REQUIREMENT = Print out each entry below exactly, please.

PROVIDED RECORDS =
========
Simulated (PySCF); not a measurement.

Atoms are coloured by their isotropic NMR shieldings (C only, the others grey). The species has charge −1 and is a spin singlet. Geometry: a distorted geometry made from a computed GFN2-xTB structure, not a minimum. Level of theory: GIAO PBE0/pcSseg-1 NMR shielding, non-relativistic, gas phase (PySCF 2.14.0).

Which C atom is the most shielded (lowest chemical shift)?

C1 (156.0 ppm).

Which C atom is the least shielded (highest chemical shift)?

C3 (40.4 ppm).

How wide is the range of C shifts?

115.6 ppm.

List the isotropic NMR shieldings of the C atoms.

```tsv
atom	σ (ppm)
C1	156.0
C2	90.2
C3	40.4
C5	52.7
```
========

TASK OUTPUT =
Simulated (PySCF); not a measurement.

Atoms are coloured by their isotropic NMR shieldings (C only, the others grey). The species has charge −1 and is a spin singlet. Geometry: a distorted geometry made from a computed GFN2-xTB structure, not a minimum. Level of theory: GIAO PBE0/pcSseg-1 NMR shielding, non-relativistic, gas phase (PySCF 2.14.0).

Which C atom is the most shielded (lowest chemical shift)?

C1 (156.0 ppm).

Which C atom is the least shielded (highest chemical shift)?

C3 (40.4 ppm).

How wide is the range of C shifts?

115.6 ppm.

List the isotropic NMR shieldings of the C atoms.

```tsv
atom	σ (ppm)
C1	156.0
C2	90.2
C3	40.4
C5	52.7
```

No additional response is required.